╭─ RECORD EXTRACTS

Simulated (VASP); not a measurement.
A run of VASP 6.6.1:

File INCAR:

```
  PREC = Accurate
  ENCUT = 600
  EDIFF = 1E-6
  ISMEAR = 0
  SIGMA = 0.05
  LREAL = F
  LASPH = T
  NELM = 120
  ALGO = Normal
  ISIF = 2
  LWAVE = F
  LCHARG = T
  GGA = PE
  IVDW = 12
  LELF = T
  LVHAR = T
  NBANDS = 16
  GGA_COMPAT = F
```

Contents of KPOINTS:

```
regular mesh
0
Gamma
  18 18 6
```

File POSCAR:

╰─

• _ACTIVITY_: Extract the complete data, matching each line exactly.

• _WRITTEN SOLUTION_:
Simulated (VASP); not a measurement.
A run of VASP 6.6.1:

File INCAR:

```
  PREC = Accurate
  ENCUT = 600
  EDIFF = 1E-6
  ISMEAR = 0
  SIGMA = 0.05
  LREAL = F
  LASPH = T
  NELM = 120
  ALGO = Normal
  ISIF = 2
  LWAVE = F
  LCHARG = T
  GGA = PE
  IVDW = 12
  LELF = T
  LVHAR = T
  NBANDS = 16
  GGA_COMPAT = F
```

Contents of KPOINTS:

```
regular mesh
0
Gamma
  18 18 6
```

File POSCAR:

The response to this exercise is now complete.